*** Begin section ***

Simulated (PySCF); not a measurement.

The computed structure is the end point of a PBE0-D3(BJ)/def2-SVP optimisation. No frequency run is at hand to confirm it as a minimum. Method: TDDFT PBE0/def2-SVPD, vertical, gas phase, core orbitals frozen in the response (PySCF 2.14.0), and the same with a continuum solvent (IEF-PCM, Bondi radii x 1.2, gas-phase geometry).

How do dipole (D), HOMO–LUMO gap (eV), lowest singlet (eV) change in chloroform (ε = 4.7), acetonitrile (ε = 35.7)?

*** End section ***

- _TASK ITEM_
Return each entry above exactly, leaving none out.

- _REPLY_
Simulated (PySCF); not a measurement.

The computed structure is the end point of a PBE0-D3(BJ)/def2-SVP optimisation. No frequency run is at hand to confirm it as a minimum. Method: TDDFT PBE0/def2-SVPD, vertical, gas phase, core orbitals frozen in the response (PySCF 2.14.0), and the same with a continuum solvent (IEF-PCM, Bondi radii x 1.2, gas-phase geometry).

How do dipole (D), HOMO–LUMO gap (eV), lowest singlet (eV) change in chloroform (ε = 4.7), acetonitrile (ε = 35.7)?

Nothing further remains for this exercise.